### Assigned task
Set down the entries below once more, precisely as they stand.

[Start of Attachment]

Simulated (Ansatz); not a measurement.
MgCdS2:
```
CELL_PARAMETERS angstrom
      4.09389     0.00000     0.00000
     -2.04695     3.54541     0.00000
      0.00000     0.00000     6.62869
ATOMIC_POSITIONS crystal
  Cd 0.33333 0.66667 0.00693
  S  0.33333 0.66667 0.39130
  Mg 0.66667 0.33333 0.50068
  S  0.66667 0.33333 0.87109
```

[End of Attachment]

### Written solution
Simulated (Ansatz); not a measurement.
MgCdS2:
```
CELL_PARAMETERS angstrom
      4.09389     0.00000     0.00000
     -2.04695     3.54541     0.00000
      0.00000     0.00000     6.62869
ATOMIC_POSITIONS crystal
  Cd 0.33333 0.66667 0.00693
  S  0.33333 0.66667 0.39130
  Mg 0.66667 0.33333 0.50068
  S  0.66667 0.33333 0.87109
```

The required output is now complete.